_Work instruction_.
What you return must match the listing below word for word.

_Extracted data_.
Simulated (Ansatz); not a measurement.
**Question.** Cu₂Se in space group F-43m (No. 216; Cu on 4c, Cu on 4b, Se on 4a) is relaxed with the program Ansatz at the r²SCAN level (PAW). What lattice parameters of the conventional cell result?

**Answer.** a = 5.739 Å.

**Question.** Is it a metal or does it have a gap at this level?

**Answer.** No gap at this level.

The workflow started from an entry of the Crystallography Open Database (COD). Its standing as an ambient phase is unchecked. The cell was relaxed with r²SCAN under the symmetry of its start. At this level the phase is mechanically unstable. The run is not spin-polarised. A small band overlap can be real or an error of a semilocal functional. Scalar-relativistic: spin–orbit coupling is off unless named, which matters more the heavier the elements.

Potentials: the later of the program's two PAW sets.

_Task answer_.
Simulated (Ansatz); not a measurement.
**Question.** Cu₂Se in space group F-43m (No. 216; Cu on 4c, Cu on 4b, Se on 4a) is relaxed with the program Ansatz at the r²SCAN level (PAW). What lattice parameters of the conventional cell result?

**Answer.** a = 5.739 Å.

**Question.** Is it a metal or does it have a gap at this level?

**Answer.** No gap at this level.

The workflow started from an entry of the Crystallography Open Database (COD). Its standing as an ambient phase is unchecked. The cell was relaxed with r²SCAN under the symmetry of its start. At this level the phase is mechanically unstable. The run is not spin-polarised. A small band overlap can be real or an error of a semilocal functional. Scalar-relativistic: spin–orbit coupling is off unless named, which matters more the heavier the elements.

Potentials: the later of the program's two PAW sets.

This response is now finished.